§ **TASK ITEM**: Go through the entries below and print, exactly, the lines starting at the one with "This cell differs" and ending at the one with "It took 8.5", keeping both ends and no others.

§ **DATA FOR ANALYSIS**:
______

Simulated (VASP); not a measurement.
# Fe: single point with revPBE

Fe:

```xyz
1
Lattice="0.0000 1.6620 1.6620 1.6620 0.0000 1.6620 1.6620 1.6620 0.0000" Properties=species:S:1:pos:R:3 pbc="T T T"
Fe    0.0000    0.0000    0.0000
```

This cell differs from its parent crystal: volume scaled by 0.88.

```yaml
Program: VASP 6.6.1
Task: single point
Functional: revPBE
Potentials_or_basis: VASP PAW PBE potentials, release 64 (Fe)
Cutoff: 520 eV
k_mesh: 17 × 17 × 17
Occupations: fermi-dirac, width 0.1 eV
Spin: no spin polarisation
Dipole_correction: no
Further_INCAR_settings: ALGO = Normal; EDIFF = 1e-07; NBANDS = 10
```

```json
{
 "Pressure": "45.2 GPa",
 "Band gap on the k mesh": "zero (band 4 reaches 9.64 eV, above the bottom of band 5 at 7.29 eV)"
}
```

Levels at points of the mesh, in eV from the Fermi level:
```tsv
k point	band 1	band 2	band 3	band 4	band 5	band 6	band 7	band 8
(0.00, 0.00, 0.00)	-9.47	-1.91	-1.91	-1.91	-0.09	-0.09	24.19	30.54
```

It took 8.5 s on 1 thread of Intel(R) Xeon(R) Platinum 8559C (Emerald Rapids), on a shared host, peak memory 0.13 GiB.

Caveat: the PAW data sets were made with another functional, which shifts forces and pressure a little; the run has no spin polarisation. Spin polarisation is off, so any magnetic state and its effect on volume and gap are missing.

______

§ **RESPONSE AREA**:
This cell differs from its parent crystal: volume scaled by 0.88.

```yaml
Program: VASP 6.6.1
Task: single point
Functional: revPBE
Potentials_or_basis: VASP PAW PBE potentials, release 64 (Fe)
Cutoff: 520 eV
k_mesh: 17 × 17 × 17
Occupations: fermi-dirac, width 0.1 eV
Spin: no spin polarisation
Dipole_correction: no
Further_INCAR_settings: ALGO = Normal; EDIFF = 1e-07; NBANDS = 10
```

```json
{
 "Pressure": "45.2 GPa",
 "Band gap on the k mesh": "zero (band 4 reaches 9.64 eV, above the bottom of band 5 at 7.29 eV)"
}
```

Levels at points of the mesh, in eV from the Fermi level:
```tsv
k point	band 1	band 2	band 3	band 4	band 5	band 6	band 7	band 8
(0.00, 0.00, 0.00)	-9.47	-1.91	-1.91	-1.91	-0.09	-0.09	24.19	30.54
```

It took 8.5 s on 1 thread of Intel(R) Xeon(R) Platinum 8559C (Emerald Rapids), on a shared host, peak memory 0.13 GiB.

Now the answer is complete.